• _Data to examine_
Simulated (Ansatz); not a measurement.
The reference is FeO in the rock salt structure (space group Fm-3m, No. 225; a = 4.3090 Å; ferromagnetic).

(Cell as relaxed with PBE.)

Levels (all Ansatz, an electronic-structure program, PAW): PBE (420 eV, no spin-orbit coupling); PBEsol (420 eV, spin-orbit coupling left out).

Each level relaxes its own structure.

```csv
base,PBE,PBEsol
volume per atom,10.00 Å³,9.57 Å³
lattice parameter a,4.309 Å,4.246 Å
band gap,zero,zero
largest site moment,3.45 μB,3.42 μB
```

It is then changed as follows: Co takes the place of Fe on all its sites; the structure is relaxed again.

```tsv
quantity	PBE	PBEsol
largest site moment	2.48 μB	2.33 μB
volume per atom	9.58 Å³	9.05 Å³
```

• _Task item_
Quote the entire listing above exactly.

• _Exercise response_
Simulated (Ansatz); not a measurement.
The reference is FeO in the rock salt structure (space group Fm-3m, No. 225; a = 4.3090 Å; ferromagnetic).

(Cell as relaxed with PBE.)

Levels (all Ansatz, an electronic-structure program, PAW): PBE (420 eV, no spin-orbit coupling); PBEsol (420 eV, spin-orbit coupling left out).

Each level relaxes its own structure.

```csv
base,PBE,PBEsol
volume per atom,10.00 Å³,9.57 Å³
lattice parameter a,4.309 Å,4.246 Å
band gap,zero,zero
largest site moment,3.45 μB,3.42 μB
```

It is then changed as follows: Co takes the place of Fe on all its sites; the structure is relaxed again.

```tsv
quantity	PBE	PBEsol
largest site moment	2.48 μB	2.33 μB
volume per atom	9.58 Å³	9.05 Å³
```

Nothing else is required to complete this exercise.